Records provided —
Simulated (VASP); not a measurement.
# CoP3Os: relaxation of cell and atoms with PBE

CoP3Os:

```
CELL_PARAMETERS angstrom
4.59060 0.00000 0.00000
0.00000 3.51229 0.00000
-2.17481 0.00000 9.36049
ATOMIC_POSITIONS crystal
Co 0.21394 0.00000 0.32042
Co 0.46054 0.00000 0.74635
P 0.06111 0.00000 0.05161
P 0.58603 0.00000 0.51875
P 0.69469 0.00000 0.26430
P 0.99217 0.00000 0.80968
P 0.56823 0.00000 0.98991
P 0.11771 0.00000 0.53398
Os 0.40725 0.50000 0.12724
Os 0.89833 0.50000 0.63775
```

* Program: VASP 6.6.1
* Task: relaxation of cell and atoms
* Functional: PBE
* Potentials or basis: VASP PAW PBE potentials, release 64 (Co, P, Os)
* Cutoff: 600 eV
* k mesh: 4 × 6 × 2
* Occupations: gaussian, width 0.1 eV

Requirement — What is needed is a word-for-word restatement of all the data.

Answer section —
Simulated (VASP); not a measurement.
# CoP3Os: relaxation of cell and atoms with PBE

CoP3Os:

```
CELL_PARAMETERS angstrom
4.59060 0.00000 0.00000
0.00000 3.51229 0.00000
-2.17481 0.00000 9.36049
ATOMIC_POSITIONS crystal
Co 0.21394 0.00000 0.32042
Co 0.46054 0.00000 0.74635
P 0.06111 0.00000 0.05161
P 0.58603 0.00000 0.51875
P 0.69469 0.00000 0.26430
P 0.99217 0.00000 0.80968
P 0.56823 0.00000 0.98991
P 0.11771 0.00000 0.53398
Os 0.40725 0.50000 0.12724
Os 0.89833 0.50000 0.63775
```

* Program: VASP 6.6.1
* Task: relaxation of cell and atoms
* Functional: PBE
* Potentials or basis: VASP PAW PBE potentials, release 64 (Co, P, Os)
* Cutoff: 600 eV
* k mesh: 4 × 6 × 2
* Occupations: gaussian, width 0.1 eV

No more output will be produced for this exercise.